◆ **Entries supplied**
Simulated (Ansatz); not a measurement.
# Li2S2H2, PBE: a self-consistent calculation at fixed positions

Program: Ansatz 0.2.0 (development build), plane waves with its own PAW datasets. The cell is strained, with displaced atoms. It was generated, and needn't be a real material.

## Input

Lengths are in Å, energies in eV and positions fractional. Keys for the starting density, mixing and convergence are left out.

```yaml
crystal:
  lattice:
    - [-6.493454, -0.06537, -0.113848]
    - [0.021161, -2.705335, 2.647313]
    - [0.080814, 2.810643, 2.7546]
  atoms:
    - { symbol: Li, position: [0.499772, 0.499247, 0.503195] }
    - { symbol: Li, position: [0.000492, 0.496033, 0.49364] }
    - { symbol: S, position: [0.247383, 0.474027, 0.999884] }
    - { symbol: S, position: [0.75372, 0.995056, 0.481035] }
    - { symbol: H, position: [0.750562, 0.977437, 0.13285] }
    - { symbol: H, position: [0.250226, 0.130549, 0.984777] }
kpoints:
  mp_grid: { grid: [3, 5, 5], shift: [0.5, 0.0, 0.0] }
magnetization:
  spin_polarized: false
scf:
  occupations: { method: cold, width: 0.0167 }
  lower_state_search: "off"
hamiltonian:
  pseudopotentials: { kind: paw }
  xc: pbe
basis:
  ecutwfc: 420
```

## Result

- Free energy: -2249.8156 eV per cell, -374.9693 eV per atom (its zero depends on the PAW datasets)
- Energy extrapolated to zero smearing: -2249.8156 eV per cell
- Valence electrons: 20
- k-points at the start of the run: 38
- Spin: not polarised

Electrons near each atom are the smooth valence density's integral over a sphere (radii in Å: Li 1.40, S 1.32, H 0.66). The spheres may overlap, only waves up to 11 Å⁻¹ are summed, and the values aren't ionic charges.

◆ **Required action**
Your answer should consist only of the lines above between the line holding "- Free energy: -2249.8156" and the line holding "- Spin: not polarised", inclusive, each transcribed exactly.

◆ **Task result**
- Free energy: -2249.8156 eV per cell, -374.9693 eV per atom (its zero depends on the PAW datasets)
- Energy extrapolated to zero smearing: -2249.8156 eV per cell
- Valence electrons: 20
- k-points at the start of the run: 38
- Spin: not polarised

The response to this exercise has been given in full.